Work item
Give again, word for word, each line from the top of the listing through the line that holds "## (2) Energy and forces at GFN2-xTB".

Listed entries
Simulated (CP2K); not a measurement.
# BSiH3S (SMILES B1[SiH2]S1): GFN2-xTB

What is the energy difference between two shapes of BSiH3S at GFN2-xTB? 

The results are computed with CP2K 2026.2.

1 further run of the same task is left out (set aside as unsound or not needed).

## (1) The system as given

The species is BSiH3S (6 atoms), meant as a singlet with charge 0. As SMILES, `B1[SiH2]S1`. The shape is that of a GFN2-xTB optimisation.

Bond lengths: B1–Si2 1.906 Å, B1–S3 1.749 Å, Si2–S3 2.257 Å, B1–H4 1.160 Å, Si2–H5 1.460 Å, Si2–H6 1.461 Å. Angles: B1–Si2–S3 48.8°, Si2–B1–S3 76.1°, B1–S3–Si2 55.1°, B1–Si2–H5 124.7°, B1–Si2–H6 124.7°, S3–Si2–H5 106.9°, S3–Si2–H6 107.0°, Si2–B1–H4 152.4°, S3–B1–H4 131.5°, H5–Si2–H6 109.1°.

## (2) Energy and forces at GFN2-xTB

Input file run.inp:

Expected answer
Simulated (CP2K); not a measurement.
# BSiH3S (SMILES B1[SiH2]S1): GFN2-xTB

What is the energy difference between two shapes of BSiH3S at GFN2-xTB? 

The results are computed with CP2K 2026.2.

1 further run of the same task is left out (set aside as unsound or not needed).

## (1) The system as given

The species is BSiH3S (6 atoms), meant as a singlet with charge 0. As SMILES, `B1[SiH2]S1`. The shape is that of a GFN2-xTB optimisation.

Bond lengths: B1–Si2 1.906 Å, B1–S3 1.749 Å, Si2–S3 2.257 Å, B1–H4 1.160 Å, Si2–H5 1.460 Å, Si2–H6 1.461 Å. Angles: B1–Si2–S3 48.8°, Si2–B1–S3 76.1°, B1–S3–Si2 55.1°, B1–Si2–H5 124.7°, B1–Si2–H6 124.7°, S3–Si2–H5 106.9°, S3–Si2–H6 107.0°, Si2–B1–H4 152.4°, S3–B1–H4 131.5°, H5–Si2–H6 109.1°.

## (2) Energy and forces at GFN2-xTB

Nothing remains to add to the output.